ACTION ITEM
Set down the material exactly as given, please, from its first line through the line that includes "Figure 1. The".

DATA EXCERPTS
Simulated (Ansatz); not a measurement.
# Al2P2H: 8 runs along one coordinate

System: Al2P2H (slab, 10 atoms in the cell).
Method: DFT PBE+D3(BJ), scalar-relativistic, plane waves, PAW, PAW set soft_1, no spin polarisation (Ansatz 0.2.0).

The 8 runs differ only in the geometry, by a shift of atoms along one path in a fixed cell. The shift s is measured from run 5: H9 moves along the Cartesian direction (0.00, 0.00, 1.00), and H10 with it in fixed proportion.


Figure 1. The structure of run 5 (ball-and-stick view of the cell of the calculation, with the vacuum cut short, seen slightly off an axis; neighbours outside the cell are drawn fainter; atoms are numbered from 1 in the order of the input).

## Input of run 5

REPLY
Simulated (Ansatz); not a measurement.
# Al2P2H: 8 runs along one coordinate

System: Al2P2H (slab, 10 atoms in the cell).
Method: DFT PBE+D3(BJ), scalar-relativistic, plane waves, PAW, PAW set soft_1, no spin polarisation (Ansatz 0.2.0).

The 8 runs differ only in the geometry, by a shift of atoms along one path in a fixed cell. The shift s is measured from run 5: H9 moves along the Cartesian direction (0.00, 0.00, 1.00), and H10 with it in fixed proportion.


Figure 1. The structure of run 5 (ball-and-stick view of the cell of the calculation, with the vacuum cut short, seen slightly off an axis; neighbours outside the cell are drawn fainter; atoms are numbered from 1 in the order of the input).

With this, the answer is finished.